# WORK REQUEST
Provide the records once more, identical to the original.

* * * * * * *

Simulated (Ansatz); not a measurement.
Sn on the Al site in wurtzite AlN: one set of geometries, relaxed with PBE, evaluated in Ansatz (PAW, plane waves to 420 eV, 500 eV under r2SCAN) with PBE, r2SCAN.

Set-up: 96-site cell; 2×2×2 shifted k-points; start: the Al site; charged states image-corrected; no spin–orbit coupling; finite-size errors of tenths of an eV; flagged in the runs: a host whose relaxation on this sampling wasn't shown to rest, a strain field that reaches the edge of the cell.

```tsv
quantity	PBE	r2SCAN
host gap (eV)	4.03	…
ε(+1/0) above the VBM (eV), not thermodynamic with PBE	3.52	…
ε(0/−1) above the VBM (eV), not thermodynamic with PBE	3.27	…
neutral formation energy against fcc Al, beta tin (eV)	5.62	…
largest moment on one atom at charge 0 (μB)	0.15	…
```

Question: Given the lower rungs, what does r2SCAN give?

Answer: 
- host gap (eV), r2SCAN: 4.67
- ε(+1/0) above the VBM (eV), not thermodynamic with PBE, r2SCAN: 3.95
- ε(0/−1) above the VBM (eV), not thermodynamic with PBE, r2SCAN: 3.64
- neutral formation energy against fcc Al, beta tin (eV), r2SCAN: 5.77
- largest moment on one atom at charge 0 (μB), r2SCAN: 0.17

* * * * * * *

# EXERCISE RESPONSE
Simulated (Ansatz); not a measurement.
Sn on the Al site in wurtzite AlN: one set of geometries, relaxed with PBE, evaluated in Ansatz (PAW, plane waves to 420 eV, 500 eV under r2SCAN) with PBE, r2SCAN.

Set-up: 96-site cell; 2×2×2 shifted k-points; start: the Al site; charged states image-corrected; no spin–orbit coupling; finite-size errors of tenths of an eV; flagged in the runs: a host whose relaxation on this sampling wasn't shown to rest, a strain field that reaches the edge of the cell.

```tsv
quantity	PBE	r2SCAN
host gap (eV)	4.03	…
ε(+1/0) above the VBM (eV), not thermodynamic with PBE	3.52	…
ε(0/−1) above the VBM (eV), not thermodynamic with PBE	3.27	…
neutral formation energy against fcc Al, beta tin (eV)	5.62	…
largest moment on one atom at charge 0 (μB)	0.15	…
```

Question: Given the lower rungs, what does r2SCAN give?

Answer: 
- host gap (eV), r2SCAN: 4.67
- ε(+1/0) above the VBM (eV), not thermodynamic with PBE, r2SCAN: 3.95
- ε(0/−1) above the VBM (eV), not thermodynamic with PBE, r2SCAN: 3.64
- neutral formation energy against fcc Al, beta tin (eV), r2SCAN: 5.77
- largest moment on one atom at charge 0 (μB), r2SCAN: 0.17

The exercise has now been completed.